◆ Work task ◆
Give back all the entries below. Omit none of them.

◆ Extracted material ◆
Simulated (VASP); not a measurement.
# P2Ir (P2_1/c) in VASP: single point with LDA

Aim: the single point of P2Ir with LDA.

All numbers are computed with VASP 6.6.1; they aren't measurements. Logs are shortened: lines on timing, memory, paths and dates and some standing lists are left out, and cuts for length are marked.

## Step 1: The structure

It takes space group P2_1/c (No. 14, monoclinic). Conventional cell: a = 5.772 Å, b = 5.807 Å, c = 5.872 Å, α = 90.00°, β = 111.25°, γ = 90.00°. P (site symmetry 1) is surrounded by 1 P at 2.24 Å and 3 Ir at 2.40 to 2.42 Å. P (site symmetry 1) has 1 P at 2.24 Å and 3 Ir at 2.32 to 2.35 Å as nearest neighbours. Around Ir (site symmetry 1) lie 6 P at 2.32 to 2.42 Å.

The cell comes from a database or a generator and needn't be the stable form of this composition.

◆ Written solution ◆
Simulated (VASP); not a measurement.
# P2Ir (P2_1/c) in VASP: single point with LDA

Aim: the single point of P2Ir with LDA.

All numbers are computed with VASP 6.6.1; they aren't measurements. Logs are shortened: lines on timing, memory, paths and dates and some standing lists are left out, and cuts for length are marked.

## Step 1: The structure

It takes space group P2_1/c (No. 14, monoclinic). Conventional cell: a = 5.772 Å, b = 5.807 Å, c = 5.872 Å, α = 90.00°, β = 111.25°, γ = 90.00°. P (site symmetry 1) is surrounded by 1 P at 2.24 Å and 3 Ir at 2.40 to 2.42 Å. P (site symmetry 1) has 1 P at 2.24 Å and 3 Ir at 2.32 to 2.35 Å as nearest neighbours. Around Ir (site symmetry 1) lie 6 P at 2.32 to 2.42 Å.

The cell comes from a database or a generator and needn't be the stable form of this composition.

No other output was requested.